WORK INSTRUCTION: Please write out, exactly as given, every line of the entries below up to and including the line with "Method: PBE0-D3(BJ)/def2-SVP geometry".

INFORMATION GIVEN:
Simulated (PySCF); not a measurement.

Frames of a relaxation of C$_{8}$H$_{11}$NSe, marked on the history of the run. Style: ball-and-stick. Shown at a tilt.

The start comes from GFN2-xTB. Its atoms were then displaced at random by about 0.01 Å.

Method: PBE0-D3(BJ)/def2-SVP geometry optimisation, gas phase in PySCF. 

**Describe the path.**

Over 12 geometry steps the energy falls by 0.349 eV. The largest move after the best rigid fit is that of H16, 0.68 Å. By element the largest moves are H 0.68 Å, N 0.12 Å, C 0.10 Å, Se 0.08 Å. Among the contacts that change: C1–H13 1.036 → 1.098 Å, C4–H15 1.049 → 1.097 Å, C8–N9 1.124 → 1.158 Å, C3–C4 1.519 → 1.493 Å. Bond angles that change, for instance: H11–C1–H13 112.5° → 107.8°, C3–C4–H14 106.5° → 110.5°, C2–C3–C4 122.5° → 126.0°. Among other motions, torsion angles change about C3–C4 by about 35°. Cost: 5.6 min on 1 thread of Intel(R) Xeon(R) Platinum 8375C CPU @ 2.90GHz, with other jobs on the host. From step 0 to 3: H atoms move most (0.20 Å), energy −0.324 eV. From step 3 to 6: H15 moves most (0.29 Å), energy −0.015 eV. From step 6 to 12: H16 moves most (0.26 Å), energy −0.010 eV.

EXERCISE ANSWER:
Simulated (PySCF); not a measurement.

Frames of a relaxation of C$_{8}$H$_{11}$NSe, marked on the history of the run. Style: ball-and-stick. Shown at a tilt.

The start comes from GFN2-xTB. Its atoms were then displaced at random by about 0.01 Å.

Method: PBE0-D3(BJ)/def2-SVP geometry optimisation, gas phase in PySCF. 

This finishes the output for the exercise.